◆ Work task:
Repeat the listing in full. Nothing may be added or left out.

◆ Information shown:
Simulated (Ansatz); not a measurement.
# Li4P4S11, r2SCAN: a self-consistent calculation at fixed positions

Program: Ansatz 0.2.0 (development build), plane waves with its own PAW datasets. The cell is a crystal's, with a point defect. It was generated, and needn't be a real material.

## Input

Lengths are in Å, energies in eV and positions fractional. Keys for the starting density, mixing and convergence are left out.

◆ Task output:
Simulated (Ansatz); not a measurement.
# Li4P4S11, r2SCAN: a self-consistent calculation at fixed positions

Program: Ansatz 0.2.0 (development build), plane waves with its own PAW datasets. The cell is a crystal's, with a point defect. It was generated, and needn't be a real material.

## Input

Lengths are in Å, energies in eV and positions fractional. Keys for the starting density, mixing and convergence are left out.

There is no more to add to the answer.